[RECORDS SHOWN — start]

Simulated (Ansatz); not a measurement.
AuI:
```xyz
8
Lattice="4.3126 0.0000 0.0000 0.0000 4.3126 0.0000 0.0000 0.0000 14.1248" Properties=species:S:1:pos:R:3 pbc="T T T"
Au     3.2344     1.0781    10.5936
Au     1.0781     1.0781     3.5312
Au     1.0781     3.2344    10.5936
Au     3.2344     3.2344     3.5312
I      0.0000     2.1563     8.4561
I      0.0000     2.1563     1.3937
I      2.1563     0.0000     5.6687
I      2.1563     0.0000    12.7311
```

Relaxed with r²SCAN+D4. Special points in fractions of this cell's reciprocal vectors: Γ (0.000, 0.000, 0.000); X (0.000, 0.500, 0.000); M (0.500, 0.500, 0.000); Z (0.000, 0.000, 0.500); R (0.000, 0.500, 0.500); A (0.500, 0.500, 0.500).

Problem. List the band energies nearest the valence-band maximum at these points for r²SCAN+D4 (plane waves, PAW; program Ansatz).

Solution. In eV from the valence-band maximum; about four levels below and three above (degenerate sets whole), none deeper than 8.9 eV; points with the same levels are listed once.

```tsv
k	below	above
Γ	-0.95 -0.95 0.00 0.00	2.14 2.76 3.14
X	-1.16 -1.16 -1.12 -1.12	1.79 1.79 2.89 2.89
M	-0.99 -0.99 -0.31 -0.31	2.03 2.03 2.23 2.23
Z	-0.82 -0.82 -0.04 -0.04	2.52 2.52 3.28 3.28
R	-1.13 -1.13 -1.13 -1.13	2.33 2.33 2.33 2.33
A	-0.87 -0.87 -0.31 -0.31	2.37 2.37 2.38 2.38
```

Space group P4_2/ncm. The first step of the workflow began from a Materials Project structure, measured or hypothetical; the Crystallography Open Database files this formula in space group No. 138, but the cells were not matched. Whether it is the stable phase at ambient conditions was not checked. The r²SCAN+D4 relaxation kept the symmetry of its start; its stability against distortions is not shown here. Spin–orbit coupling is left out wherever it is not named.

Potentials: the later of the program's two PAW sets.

[RECORDS SHOWN — finish]

* ACTIVITY *
The line with "Relaxed with r²SCAN+D4." is the last to include; transcribe exactly every line from the top of the material above down to it.

* PROBLEM SOLUTION *
Simulated (Ansatz); not a measurement.
AuI:
```xyz
8
Lattice="4.3126 0.0000 0.0000 0.0000 4.3126 0.0000 0.0000 0.0000 14.1248" Properties=species:S:1:pos:R:3 pbc="T T T"
Au     3.2344     1.0781    10.5936
Au     1.0781     1.0781     3.5312
Au     1.0781     3.2344    10.5936
Au     3.2344     3.2344     3.5312
I      0.0000     2.1563     8.4561
I      0.0000     2.1563     1.3937
I      2.1563     0.0000     5.6687
I      2.1563     0.0000    12.7311
```

Relaxed with r²SCAN+D4. Special points in fractions of this cell's reciprocal vectors: Γ (0.000, 0.000, 0.000); X (0.000, 0.500, 0.000); M (0.500, 0.500, 0.000); Z (0.000, 0.000, 0.500); R (0.000, 0.500, 0.500); A (0.500, 0.500, 0.500).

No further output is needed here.